++++++++++
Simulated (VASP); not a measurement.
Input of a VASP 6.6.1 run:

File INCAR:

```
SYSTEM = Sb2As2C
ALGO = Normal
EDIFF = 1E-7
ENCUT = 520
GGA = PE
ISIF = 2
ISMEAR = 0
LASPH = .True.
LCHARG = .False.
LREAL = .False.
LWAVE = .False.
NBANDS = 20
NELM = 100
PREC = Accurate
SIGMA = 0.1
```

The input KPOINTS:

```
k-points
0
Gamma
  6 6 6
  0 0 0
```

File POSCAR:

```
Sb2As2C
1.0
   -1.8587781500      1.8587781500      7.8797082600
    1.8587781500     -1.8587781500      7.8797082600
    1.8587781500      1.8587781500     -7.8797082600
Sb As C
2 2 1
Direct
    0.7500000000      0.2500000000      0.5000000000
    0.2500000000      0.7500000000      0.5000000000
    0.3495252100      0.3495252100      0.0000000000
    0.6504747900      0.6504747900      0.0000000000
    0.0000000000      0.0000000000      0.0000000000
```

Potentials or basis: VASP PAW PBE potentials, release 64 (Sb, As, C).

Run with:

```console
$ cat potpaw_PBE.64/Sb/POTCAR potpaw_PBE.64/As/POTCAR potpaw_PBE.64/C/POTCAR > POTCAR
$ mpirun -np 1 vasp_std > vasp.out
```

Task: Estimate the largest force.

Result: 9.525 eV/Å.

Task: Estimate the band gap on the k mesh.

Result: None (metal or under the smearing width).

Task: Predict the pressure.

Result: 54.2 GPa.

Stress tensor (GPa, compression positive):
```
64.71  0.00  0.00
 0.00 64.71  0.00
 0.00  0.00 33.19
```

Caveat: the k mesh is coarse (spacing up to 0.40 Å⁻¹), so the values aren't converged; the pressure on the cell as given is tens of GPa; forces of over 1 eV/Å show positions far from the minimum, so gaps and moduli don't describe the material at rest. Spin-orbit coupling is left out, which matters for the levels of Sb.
++++++++++

▶ [Work order]
Retype only the lines above between the line with "Potentials or basis: VASP" and the line with "Task: Estimate the band gap on the k mesh.", counting those two lines as well, and keep every character as it is.

▶ [Solution]
Potentials or basis: VASP PAW PBE potentials, release 64 (Sb, As, C).

Run with:

```console
$ cat potpaw_PBE.64/Sb/POTCAR potpaw_PBE.64/As/POTCAR potpaw_PBE.64/C/POTCAR > POTCAR
$ mpirun -np 1 vasp_std > vasp.out
```

Task: Estimate the largest force.

Result: 9.525 eV/Å.

Task: Estimate the band gap on the k mesh.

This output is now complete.